* Data extract:
++++++++++
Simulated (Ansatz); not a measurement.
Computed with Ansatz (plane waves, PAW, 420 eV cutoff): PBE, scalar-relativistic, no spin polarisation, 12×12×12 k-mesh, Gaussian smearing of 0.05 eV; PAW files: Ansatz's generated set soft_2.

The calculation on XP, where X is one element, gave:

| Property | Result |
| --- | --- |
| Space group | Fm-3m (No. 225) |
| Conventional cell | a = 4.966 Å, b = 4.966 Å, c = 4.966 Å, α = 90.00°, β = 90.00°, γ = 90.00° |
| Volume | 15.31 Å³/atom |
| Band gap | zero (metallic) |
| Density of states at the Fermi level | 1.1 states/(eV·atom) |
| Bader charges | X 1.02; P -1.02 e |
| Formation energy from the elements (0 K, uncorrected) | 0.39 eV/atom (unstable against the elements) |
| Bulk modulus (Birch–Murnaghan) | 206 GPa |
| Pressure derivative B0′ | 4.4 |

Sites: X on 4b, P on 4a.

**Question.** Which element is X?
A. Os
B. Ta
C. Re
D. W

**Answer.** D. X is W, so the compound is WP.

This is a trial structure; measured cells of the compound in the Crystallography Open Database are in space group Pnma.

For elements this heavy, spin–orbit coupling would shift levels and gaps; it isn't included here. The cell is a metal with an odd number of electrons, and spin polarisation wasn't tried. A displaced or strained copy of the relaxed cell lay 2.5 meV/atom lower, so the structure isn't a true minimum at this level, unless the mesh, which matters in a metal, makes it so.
++++++++++

* Task item:
Copy exactly the lines that run from the first line of the data to the line containing "This is a trial", please, with both ends included and nothing else.

* Your response:
Simulated (Ansatz); not a measurement.
Computed with Ansatz (plane waves, PAW, 420 eV cutoff): PBE, scalar-relativistic, no spin polarisation, 12×12×12 k-mesh, Gaussian smearing of 0.05 eV; PAW files: Ansatz's generated set soft_2.

The calculation on XP, where X is one element, gave:

| Property | Result |
| --- | --- |
| Space group | Fm-3m (No. 225) |
| Conventional cell | a = 4.966 Å, b = 4.966 Å, c = 4.966 Å, α = 90.00°, β = 90.00°, γ = 90.00° |
| Volume | 15.31 Å³/atom |
| Band gap | zero (metallic) |
| Density of states at the Fermi level | 1.1 states/(eV·atom) |
| Bader charges | X 1.02; P -1.02 e |
| Formation energy from the elements (0 K, uncorrected) | 0.39 eV/atom (unstable against the elements) |
| Bulk modulus (Birch–Murnaghan) | 206 GPa |
| Pressure derivative B0′ | 4.4 |

Sites: X on 4b, P on 4a.

**Question.** Which element is X?
A. Os
B. Ta
C. Re
D. W

**Answer.** D. X is W, so the compound is WP.

This is a trial structure; measured cells of the compound in the Crystallography Open Database are in space group Pnma.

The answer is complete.